Source data –
....................

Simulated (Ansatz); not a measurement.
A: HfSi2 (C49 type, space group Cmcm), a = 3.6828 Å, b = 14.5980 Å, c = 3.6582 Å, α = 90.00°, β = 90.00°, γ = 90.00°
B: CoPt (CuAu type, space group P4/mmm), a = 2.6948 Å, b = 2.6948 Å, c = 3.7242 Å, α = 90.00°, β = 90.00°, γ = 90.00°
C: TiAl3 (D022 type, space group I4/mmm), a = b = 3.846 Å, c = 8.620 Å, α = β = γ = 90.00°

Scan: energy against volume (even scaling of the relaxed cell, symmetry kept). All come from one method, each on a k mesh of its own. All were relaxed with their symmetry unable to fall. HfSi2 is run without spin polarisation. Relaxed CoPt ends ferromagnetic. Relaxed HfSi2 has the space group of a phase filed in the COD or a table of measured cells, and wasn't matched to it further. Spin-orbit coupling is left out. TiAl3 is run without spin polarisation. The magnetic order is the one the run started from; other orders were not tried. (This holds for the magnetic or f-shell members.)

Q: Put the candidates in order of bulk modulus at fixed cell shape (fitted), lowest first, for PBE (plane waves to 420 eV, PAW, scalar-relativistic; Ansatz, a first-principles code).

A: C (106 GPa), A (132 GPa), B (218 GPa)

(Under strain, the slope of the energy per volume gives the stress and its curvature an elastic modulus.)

....................

Brief – Having read the material, set all of it down again without a single difference.

Exercise answer –
Simulated (Ansatz); not a measurement.
A: HfSi2 (C49 type, space group Cmcm), a = 3.6828 Å, b = 14.5980 Å, c = 3.6582 Å, α = 90.00°, β = 90.00°, γ = 90.00°
B: CoPt (CuAu type, space group P4/mmm), a = 2.6948 Å, b = 2.6948 Å, c = 3.7242 Å, α = 90.00°, β = 90.00°, γ = 90.00°
C: TiAl3 (D022 type, space group I4/mmm), a = b = 3.846 Å, c = 8.620 Å, α = β = γ = 90.00°

Scan: energy against volume (even scaling of the relaxed cell, symmetry kept). All come from one method, each on a k mesh of its own. All were relaxed with their symmetry unable to fall. HfSi2 is run without spin polarisation. Relaxed CoPt ends ferromagnetic. Relaxed HfSi2 has the space group of a phase filed in the COD or a table of measured cells, and wasn't matched to it further. Spin-orbit coupling is left out. TiAl3 is run without spin polarisation. The magnetic order is the one the run started from; other orders were not tried. (This holds for the magnetic or f-shell members.)

Q: Put the candidates in order of bulk modulus at fixed cell shape (fitted), lowest first, for PBE (plane waves to 420 eV, PAW, scalar-relativistic; Ansatz, a first-principles code).

A: C (106 GPa), A (132 GPa), B (218 GPa)

(Under strain, the slope of the energy per volume gives the stress and its curvature an elastic modulus.)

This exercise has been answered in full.